*** Opening Information provided ***

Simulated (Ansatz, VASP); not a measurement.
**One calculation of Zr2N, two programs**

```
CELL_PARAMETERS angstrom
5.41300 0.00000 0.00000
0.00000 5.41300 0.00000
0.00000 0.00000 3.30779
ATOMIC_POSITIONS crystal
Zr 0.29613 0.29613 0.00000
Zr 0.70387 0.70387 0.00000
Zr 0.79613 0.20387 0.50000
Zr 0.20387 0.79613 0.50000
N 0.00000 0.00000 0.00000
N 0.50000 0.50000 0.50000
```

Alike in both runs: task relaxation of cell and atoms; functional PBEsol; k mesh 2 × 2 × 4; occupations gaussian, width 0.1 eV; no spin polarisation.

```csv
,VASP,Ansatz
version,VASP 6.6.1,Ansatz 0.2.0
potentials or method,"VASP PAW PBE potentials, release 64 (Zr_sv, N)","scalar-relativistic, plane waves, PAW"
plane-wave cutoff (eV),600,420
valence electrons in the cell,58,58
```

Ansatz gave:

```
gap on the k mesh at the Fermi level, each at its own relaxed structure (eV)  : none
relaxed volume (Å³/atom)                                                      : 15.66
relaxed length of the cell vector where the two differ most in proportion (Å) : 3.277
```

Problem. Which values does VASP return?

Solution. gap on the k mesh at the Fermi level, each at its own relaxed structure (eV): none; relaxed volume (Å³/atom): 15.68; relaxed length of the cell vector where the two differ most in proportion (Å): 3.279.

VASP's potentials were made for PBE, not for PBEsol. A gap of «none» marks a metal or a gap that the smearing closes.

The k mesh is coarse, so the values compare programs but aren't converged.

*** Closing Information provided ***

◆ **Work task**: Would you retype the lines above from the one with "Alike in both" down to the one with "VASP's potentials were", word for word, both ends included and no other lines?

◆ **Written answer**:
Alike in both runs: task relaxation of cell and atoms; functional PBEsol; k mesh 2 × 2 × 4; occupations gaussian, width 0.1 eV; no spin polarisation.

```csv
,VASP,Ansatz
version,VASP 6.6.1,Ansatz 0.2.0
potentials or method,"VASP PAW PBE potentials, release 64 (Zr_sv, N)","scalar-relativistic, plane waves, PAW"
plane-wave cutoff (eV),600,420
valence electrons in the cell,58,58
```

Ansatz gave:

```
gap on the k mesh at the Fermi level, each at its own relaxed structure (eV)  : none
relaxed volume (Å³/atom)                                                      : 15.66
relaxed length of the cell vector where the two differ most in proportion (Å) : 3.277
```

Problem. Which values does VASP return?

Solution. gap on the k mesh at the Fermi level, each at its own relaxed structure (eV): none; relaxed volume (Å³/atom): 15.68; relaxed length of the cell vector where the two differ most in proportion (Å): 3.279.

VASP's potentials were made for PBE, not for PBEsol. A gap of «none» marks a metal or a gap that the smearing closes.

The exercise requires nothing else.